▸ **Work order**
The entries below contain a stretch that opens with the line containing "Problem. Rank by" and closes with the line containing "Solution. C (536.14"; set down that stretch exactly, both ends included, and nothing else.

== == ==

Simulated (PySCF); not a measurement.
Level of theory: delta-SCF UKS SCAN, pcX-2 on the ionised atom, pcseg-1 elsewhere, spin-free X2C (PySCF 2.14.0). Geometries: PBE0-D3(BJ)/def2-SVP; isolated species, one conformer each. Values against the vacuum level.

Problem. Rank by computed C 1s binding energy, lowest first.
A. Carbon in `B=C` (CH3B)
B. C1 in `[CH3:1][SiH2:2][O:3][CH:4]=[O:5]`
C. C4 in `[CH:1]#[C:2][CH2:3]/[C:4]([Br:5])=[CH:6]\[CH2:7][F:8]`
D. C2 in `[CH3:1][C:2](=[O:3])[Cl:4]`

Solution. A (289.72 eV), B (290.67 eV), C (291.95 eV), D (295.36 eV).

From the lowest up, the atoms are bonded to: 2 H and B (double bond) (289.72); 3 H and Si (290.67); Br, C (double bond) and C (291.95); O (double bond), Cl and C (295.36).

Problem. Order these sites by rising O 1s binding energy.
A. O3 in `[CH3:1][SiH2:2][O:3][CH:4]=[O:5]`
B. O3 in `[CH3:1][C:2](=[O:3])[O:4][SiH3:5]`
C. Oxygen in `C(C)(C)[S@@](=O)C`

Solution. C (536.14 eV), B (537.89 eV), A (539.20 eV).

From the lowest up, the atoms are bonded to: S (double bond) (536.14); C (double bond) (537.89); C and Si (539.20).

== == ==

▸ **Task result**
Problem. Rank by computed C 1s binding energy, lowest first.
A. Carbon in `B=C` (CH3B)
B. C1 in `[CH3:1][SiH2:2][O:3][CH:4]=[O:5]`
C. C4 in `[CH:1]#[C:2][CH2:3]/[C:4]([Br:5])=[CH:6]\[CH2:7][F:8]`
D. C2 in `[CH3:1][C:2](=[O:3])[Cl:4]`

Solution. A (289.72 eV), B (290.67 eV), C (291.95 eV), D (295.36 eV).

From the lowest up, the atoms are bonded to: 2 H and B (double bond) (289.72); 3 H and Si (290.67); Br, C (double bond) and C (291.95); O (double bond), Cl and C (295.36).

Problem. Order these sites by rising O 1s binding energy.
A. O3 in `[CH3:1][SiH2:2][O:3][CH:4]=[O:5]`
B. O3 in `[CH3:1][C:2](=[O:3])[O:4][SiH3:5]`
C. Oxygen in `C(C)(C)[S@@](=O)C`

Solution. C (536.14 eV), B (537.89 eV), A (539.20 eV).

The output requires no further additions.